Assignment: Retype exactly the lines that run from the start of the data to the line holding "coarse mesh give?", including both, and only those.

Extracted records:
- - - - -

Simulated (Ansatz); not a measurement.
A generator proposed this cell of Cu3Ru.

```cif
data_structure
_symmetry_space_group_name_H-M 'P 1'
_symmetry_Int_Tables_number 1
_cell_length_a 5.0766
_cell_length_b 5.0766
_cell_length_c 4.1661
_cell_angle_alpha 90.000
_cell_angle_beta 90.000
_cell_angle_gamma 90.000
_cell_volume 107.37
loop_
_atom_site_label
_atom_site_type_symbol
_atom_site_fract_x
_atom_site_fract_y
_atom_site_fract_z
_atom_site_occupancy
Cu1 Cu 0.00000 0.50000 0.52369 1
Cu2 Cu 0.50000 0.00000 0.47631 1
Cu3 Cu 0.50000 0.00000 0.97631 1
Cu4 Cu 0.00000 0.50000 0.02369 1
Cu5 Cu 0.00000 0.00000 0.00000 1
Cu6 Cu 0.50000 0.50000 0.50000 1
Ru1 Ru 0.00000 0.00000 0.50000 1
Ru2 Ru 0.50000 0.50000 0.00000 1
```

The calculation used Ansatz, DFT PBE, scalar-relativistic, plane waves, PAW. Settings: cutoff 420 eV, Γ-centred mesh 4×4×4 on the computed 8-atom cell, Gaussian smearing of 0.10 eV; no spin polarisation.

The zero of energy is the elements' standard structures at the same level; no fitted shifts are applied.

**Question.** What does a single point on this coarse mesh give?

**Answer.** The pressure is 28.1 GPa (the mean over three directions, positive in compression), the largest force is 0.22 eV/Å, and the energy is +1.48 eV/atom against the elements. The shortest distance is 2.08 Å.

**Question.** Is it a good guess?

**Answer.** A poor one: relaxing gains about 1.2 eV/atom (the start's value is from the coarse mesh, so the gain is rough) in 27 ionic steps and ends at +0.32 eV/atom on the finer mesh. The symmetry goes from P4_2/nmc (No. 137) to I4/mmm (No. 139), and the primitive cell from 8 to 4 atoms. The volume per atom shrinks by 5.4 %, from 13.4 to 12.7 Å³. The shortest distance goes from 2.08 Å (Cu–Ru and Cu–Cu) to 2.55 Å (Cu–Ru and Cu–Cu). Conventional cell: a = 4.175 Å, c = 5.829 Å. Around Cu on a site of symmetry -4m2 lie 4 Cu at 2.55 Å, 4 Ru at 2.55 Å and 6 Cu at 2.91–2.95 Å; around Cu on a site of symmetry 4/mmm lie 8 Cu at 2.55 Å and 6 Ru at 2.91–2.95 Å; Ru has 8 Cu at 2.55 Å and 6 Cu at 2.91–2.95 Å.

- - - - -

Problem solution:
Simulated (Ansatz); not a measurement.
A generator proposed this cell of Cu3Ru.

```cif
data_structure
_symmetry_space_group_name_H-M 'P 1'
_symmetry_Int_Tables_number 1
_cell_length_a 5.0766
_cell_length_b 5.0766
_cell_length_c 4.1661
_cell_angle_alpha 90.000
_cell_angle_beta 90.000
_cell_angle_gamma 90.000
_cell_volume 107.37
loop_
_atom_site_label
_atom_site_type_symbol
_atom_site_fract_x
_atom_site_fract_y
_atom_site_fract_z
_atom_site_occupancy
Cu1 Cu 0.00000 0.50000 0.52369 1
Cu2 Cu 0.50000 0.00000 0.47631 1
Cu3 Cu 0.50000 0.00000 0.97631 1
Cu4 Cu 0.00000 0.50000 0.02369 1
Cu5 Cu 0.00000 0.00000 0.00000 1
Cu6 Cu 0.50000 0.50000 0.50000 1
Ru1 Ru 0.00000 0.00000 0.50000 1
Ru2 Ru 0.50000 0.50000 0.00000 1
```

The calculation used Ansatz, DFT PBE, scalar-relativistic, plane waves, PAW. Settings: cutoff 420 eV, Γ-centred mesh 4×4×4 on the computed 8-atom cell, Gaussian smearing of 0.10 eV; no spin polarisation.

The zero of energy is the elements' standard structures at the same level; no fitted shifts are applied.

**Question.** What does a single point on this coarse mesh give?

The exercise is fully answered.